BRIEF>
Retype the records below from their first line through the line containing "Hardware: 1 thread", and include nothing else.

LISTED RECORDS>
□ □ □

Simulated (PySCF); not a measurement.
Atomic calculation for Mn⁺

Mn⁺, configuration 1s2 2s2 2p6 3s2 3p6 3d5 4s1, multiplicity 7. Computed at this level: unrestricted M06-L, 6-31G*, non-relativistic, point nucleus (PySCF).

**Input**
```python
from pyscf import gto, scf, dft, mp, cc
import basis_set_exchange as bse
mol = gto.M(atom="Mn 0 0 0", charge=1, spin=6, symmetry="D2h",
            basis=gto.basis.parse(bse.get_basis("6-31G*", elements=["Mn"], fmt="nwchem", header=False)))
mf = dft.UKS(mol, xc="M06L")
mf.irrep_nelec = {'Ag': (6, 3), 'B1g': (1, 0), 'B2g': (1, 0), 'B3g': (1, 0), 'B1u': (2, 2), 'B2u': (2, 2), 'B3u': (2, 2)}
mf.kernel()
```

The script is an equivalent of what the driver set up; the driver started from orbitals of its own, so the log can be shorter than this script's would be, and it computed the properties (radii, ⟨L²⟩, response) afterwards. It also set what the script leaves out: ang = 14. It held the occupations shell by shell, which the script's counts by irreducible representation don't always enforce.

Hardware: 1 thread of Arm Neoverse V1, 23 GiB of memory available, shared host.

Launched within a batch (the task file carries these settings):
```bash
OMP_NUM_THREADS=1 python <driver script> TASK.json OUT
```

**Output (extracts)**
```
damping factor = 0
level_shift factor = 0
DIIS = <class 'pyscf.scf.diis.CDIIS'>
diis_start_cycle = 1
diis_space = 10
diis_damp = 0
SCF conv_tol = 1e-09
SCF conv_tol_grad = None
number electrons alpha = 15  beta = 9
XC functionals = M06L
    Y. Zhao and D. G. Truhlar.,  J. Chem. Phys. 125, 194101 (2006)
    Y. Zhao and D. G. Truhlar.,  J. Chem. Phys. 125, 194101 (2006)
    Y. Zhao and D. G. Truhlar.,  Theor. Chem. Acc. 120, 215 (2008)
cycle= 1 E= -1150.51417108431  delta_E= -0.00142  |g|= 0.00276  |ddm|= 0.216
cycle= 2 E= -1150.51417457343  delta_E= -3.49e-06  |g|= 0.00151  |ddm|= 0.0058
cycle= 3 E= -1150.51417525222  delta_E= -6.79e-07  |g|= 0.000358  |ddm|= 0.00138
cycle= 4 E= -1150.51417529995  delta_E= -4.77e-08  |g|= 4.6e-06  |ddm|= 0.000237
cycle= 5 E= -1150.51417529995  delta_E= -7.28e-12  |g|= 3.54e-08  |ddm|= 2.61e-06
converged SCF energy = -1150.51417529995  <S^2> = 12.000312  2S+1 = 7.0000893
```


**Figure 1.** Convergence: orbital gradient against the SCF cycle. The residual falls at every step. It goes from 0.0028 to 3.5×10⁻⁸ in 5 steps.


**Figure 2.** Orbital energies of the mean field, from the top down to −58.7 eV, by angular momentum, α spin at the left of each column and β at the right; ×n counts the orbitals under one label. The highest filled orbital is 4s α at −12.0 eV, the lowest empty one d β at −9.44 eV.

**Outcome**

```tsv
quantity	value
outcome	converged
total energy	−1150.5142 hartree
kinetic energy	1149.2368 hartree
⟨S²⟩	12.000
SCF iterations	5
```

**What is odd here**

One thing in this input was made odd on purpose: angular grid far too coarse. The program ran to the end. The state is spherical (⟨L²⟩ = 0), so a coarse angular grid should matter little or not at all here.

□ □ □

EXPECTED ANSWER>
Simulated (PySCF); not a measurement.
Atomic calculation for Mn⁺

Mn⁺, configuration 1s2 2s2 2p6 3s2 3p6 3d5 4s1, multiplicity 7. Computed at this level: unrestricted M06-L, 6-31G*, non-relativistic, point nucleus (PySCF).

**Input**
```python
from pyscf import gto, scf, dft, mp, cc
import basis_set_exchange as bse
mol = gto.M(atom="Mn 0 0 0", charge=1, spin=6, symmetry="D2h",
            basis=gto.basis.parse(bse.get_basis("6-31G*", elements=["Mn"], fmt="nwchem", header=False)))
mf = dft.UKS(mol, xc="M06L")
mf.irrep_nelec = {'Ag': (6, 3), 'B1g': (1, 0), 'B2g': (1, 0), 'B3g': (1, 0), 'B1u': (2, 2), 'B2u': (2, 2), 'B3u': (2, 2)}
mf.kernel()
```

The script is an equivalent of what the driver set up; the driver started from orbitals of its own, so the log can be shorter than this script's would be, and it computed the properties (radii, ⟨L²⟩, response) afterwards. It also set what the script leaves out: ang = 14. It held the occupations shell by shell, which the script's counts by irreducible representation don't always enforce.

Hardware: 1 thread of Arm Neoverse V1, 23 GiB of memory available, shared host.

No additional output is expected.